## THE DATA
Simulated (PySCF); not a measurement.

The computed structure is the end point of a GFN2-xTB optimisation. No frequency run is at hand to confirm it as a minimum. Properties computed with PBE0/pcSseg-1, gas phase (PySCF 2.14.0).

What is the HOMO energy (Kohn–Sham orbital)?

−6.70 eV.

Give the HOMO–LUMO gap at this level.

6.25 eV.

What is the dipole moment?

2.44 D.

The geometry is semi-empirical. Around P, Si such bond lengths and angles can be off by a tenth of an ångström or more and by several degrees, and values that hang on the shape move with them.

## WORK INSTRUCTION
In the listing above, reproduce the first line and each one after it through the line that contains "The computed structure".

## RESPONSE BOX
Simulated (PySCF); not a measurement.

The computed structure is the end point of a GFN2-xTB optimisation. No frequency run is at hand to confirm it as a minimum. Properties computed with PBE0/pcSseg-1, gas phase (PySCF 2.14.0).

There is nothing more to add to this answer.